### ACTIVITY
Beginning with the first line below, please repeat the material exactly, ending with the line that includes "- PBEsol (Ansatz, a".

### SUPPLIED MATERIAL
◇ ◇ ◇ ◇ ◇ ◇ ◇
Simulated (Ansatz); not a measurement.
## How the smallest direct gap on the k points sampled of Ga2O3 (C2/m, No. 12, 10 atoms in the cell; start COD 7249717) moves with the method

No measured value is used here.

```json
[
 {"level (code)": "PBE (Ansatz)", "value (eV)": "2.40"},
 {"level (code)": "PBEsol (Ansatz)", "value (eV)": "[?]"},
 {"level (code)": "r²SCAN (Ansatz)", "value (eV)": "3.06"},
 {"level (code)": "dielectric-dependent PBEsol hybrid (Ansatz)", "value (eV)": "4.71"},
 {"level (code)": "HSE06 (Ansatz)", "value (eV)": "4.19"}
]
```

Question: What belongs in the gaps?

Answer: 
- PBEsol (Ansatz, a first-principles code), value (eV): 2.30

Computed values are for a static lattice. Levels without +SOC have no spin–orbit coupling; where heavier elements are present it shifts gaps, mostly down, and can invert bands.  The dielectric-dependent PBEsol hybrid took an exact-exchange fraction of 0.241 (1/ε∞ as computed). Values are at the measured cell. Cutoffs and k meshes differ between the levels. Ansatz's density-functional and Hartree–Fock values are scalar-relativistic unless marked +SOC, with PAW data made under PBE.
◇ ◇ ◇ ◇ ◇ ◇ ◇

### TASK OUTPUT
Simulated (Ansatz); not a measurement.
## How the smallest direct gap on the k points sampled of Ga2O3 (C2/m, No. 12, 10 atoms in the cell; start COD 7249717) moves with the method

No measured value is used here.

```json
[
 {"level (code)": "PBE (Ansatz)", "value (eV)": "2.40"},
 {"level (code)": "PBEsol (Ansatz)", "value (eV)": "[?]"},
 {"level (code)": "r²SCAN (Ansatz)", "value (eV)": "3.06"},
 {"level (code)": "dielectric-dependent PBEsol hybrid (Ansatz)", "value (eV)": "4.71"},
 {"level (code)": "HSE06 (Ansatz)", "value (eV)": "4.19"}
]
```

Question: What belongs in the gaps?

Answer: 
- PBEsol (Ansatz, a first-principles code), value (eV): 2.30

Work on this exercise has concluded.